Exercise: Only the lines from the start of the entries through the line with "### 1. Find the equilibrium geometry" are wanted; please output them exactly.

Data excerpts:
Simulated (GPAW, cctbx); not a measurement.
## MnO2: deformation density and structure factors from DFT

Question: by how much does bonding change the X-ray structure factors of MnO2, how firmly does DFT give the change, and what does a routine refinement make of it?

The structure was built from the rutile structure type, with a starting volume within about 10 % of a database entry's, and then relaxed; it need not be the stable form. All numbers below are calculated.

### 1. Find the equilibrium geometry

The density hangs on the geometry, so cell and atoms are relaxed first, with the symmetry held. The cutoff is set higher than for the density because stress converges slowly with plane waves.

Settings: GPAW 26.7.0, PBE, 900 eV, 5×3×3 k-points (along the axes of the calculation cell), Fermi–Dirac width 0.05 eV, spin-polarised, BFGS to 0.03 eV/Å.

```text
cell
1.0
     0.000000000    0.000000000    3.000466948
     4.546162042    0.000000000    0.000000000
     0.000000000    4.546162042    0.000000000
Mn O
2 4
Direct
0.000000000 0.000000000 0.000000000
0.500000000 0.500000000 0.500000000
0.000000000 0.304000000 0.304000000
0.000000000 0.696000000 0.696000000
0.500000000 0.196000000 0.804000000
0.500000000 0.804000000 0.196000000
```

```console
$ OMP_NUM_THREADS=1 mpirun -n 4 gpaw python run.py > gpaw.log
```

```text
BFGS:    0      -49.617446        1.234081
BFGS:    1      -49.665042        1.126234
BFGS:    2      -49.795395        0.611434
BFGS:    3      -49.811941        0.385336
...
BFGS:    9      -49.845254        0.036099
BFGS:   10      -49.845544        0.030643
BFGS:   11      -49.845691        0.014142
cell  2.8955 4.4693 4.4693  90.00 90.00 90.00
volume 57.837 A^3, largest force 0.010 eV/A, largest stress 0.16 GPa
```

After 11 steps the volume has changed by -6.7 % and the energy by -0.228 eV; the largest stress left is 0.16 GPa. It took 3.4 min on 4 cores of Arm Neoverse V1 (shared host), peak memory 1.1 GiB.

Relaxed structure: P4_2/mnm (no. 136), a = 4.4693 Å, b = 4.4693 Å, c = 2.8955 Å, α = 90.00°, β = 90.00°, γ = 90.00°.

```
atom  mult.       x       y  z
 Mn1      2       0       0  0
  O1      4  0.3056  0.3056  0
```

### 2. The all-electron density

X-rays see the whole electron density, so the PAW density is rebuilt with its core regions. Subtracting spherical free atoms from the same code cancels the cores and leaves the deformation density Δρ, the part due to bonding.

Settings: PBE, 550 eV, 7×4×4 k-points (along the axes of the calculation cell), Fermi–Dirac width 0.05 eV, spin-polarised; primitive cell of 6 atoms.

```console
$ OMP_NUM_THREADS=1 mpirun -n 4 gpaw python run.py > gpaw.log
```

Exercise result:
Simulated (GPAW, cctbx); not a measurement.
## MnO2: deformation density and structure factors from DFT

Question: by how much does bonding change the X-ray structure factors of MnO2, how firmly does DFT give the change, and what does a routine refinement make of it?

The structure was built from the rutile structure type, with a starting volume within about 10 % of a database entry's, and then relaxed; it need not be the stable form. All numbers below are calculated.

### 1. Find the equilibrium geometry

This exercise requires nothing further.